Material shown:
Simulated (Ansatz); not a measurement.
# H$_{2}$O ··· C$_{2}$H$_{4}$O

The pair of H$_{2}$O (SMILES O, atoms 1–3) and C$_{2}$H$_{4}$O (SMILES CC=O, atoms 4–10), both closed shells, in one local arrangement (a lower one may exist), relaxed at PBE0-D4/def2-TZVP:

Exercise: What is needed is the full listing, reproduced exactly.

Exercise output:
Simulated (Ansatz); not a measurement.
# H$_{2}$O ··· C$_{2}$H$_{4}$O

The pair of H$_{2}$O (SMILES O, atoms 1–3) and C$_{2}$H$_{4}$O (SMILES CC=O, atoms 4–10), both closed shells, in one local arrangement (a lower one may exist), relaxed at PBE0-D4/def2-TZVP:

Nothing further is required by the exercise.